• [Activity] Each entry needs to be duplicated exactly.

• [Excerpted data]
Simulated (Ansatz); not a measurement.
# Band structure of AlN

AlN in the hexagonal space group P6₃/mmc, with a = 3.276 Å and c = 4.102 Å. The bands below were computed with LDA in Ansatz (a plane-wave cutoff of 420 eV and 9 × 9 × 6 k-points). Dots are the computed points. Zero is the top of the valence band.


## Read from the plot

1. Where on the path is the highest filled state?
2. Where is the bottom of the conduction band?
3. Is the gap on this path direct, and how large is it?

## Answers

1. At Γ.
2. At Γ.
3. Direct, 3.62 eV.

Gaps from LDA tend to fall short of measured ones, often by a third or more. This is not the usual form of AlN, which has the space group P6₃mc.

• [Exercise output]
Simulated (Ansatz); not a measurement.
# Band structure of AlN

AlN in the hexagonal space group P6₃/mmc, with a = 3.276 Å and c = 4.102 Å. The bands below were computed with LDA in Ansatz (a plane-wave cutoff of 420 eV and 9 × 9 × 6 k-points). Dots are the computed points. Zero is the top of the valence band.


## Read from the plot

1. Where on the path is the highest filled state?
2. Where is the bottom of the conduction band?
3. Is the gap on this path direct, and how large is it?

## Answers

1. At Γ.
2. At Γ.
3. Direct, 3.62 eV.

Gaps from LDA tend to fall short of measured ones, often by a third or more. This is not the usual form of AlN, which has the space group P6₃mc.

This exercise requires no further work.